**WORK INSTRUCTION**
Take the data below and extract the lines from the one with "C2H4Si2, before the" to the one with "### What does the optimiser find from here?", inclusive, exactly as written.

**RECORD EXTRACTS**
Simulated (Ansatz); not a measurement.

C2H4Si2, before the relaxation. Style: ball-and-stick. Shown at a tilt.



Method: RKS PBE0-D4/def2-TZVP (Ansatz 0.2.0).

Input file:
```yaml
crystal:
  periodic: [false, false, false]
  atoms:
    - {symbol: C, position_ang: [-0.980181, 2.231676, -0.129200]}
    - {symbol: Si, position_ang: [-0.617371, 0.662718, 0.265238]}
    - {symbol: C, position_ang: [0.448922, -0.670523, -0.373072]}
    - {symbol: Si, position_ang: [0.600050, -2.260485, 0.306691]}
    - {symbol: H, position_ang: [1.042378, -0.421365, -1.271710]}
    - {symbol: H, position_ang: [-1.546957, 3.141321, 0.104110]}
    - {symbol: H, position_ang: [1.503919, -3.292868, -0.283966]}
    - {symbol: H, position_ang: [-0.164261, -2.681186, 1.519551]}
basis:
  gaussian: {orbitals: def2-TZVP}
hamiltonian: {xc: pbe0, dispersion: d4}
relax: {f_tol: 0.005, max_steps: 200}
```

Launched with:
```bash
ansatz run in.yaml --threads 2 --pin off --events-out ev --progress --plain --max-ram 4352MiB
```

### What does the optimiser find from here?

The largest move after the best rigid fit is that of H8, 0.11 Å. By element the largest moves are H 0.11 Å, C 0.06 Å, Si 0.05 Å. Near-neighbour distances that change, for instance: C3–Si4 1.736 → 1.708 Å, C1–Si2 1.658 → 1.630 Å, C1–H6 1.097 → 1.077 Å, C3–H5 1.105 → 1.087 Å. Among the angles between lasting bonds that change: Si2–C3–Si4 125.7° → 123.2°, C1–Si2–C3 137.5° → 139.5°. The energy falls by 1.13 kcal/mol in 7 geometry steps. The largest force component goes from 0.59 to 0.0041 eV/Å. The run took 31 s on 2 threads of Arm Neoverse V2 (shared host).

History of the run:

**EXERCISE RESULT**
C2H4Si2, before the relaxation. Style: ball-and-stick. Shown at a tilt.



Method: RKS PBE0-D4/def2-TZVP (Ansatz 0.2.0).

Input file:
```yaml
crystal:
  periodic: [false, false, false]
  atoms:
    - {symbol: C, position_ang: [-0.980181, 2.231676, -0.129200]}
    - {symbol: Si, position_ang: [-0.617371, 0.662718, 0.265238]}
    - {symbol: C, position_ang: [0.448922, -0.670523, -0.373072]}
    - {symbol: Si, position_ang: [0.600050, -2.260485, 0.306691]}
    - {symbol: H, position_ang: [1.042378, -0.421365, -1.271710]}
    - {symbol: H, position_ang: [-1.546957, 3.141321, 0.104110]}
    - {symbol: H, position_ang: [1.503919, -3.292868, -0.283966]}
    - {symbol: H, position_ang: [-0.164261, -2.681186, 1.519551]}
basis:
  gaussian: {orbitals: def2-TZVP}
hamiltonian: {xc: pbe0, dispersion: d4}
relax: {f_tol: 0.005, max_steps: 200}
```

Launched with:
```bash
ansatz run in.yaml --threads 2 --pin off --events-out ev --progress --plain --max-ram 4352MiB
```

### What does the optimiser find from here?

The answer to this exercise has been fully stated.